* _Record excerpts_:
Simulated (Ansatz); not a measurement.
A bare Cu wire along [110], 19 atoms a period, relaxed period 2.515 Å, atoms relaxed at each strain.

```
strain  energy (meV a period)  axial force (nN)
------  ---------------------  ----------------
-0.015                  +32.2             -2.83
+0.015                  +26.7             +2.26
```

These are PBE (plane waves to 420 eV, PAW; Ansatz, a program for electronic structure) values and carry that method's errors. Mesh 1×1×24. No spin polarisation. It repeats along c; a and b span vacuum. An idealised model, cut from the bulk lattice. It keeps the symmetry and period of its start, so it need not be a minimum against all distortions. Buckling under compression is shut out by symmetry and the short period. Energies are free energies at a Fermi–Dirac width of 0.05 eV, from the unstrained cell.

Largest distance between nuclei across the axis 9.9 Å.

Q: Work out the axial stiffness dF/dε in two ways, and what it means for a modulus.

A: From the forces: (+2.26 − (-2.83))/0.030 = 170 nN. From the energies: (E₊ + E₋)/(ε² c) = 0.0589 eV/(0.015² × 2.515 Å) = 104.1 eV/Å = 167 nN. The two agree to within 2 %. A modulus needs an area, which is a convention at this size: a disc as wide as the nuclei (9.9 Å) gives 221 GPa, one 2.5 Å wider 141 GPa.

* _Required action_: From the entries above, print the lines beginning at the one with "Largest distance between" and stopping after the one with "Q: Work out", exactly as written and with nothing else.

* _Response area_:
Largest distance between nuclei across the axis 9.9 Å.

Q: Work out the axial stiffness dF/dε in two ways, and what it means for a modulus.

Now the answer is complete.